* **Required action**
All entries are to be retyped without alteration.

* **Dataset content**
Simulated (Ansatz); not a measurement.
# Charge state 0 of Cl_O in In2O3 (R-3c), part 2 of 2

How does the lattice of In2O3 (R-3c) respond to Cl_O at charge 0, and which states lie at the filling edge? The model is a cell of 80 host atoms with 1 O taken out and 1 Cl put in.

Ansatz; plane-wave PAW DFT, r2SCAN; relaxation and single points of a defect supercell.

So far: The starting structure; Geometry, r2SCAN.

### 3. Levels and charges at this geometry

* **Written reply**
Simulated (Ansatz); not a measurement.
# Charge state 0 of Cl_O in In2O3 (R-3c), part 2 of 2

How does the lattice of In2O3 (R-3c) respond to Cl_O at charge 0, and which states lie at the filling edge? The model is a cell of 80 host atoms with 1 O taken out and 1 Cl put in.

Ansatz; plane-wave PAW DFT, r2SCAN; relaxation and single points of a defect supercell.

So far: The starting structure; Geometry, r2SCAN.

### 3. Levels and charges at this geometry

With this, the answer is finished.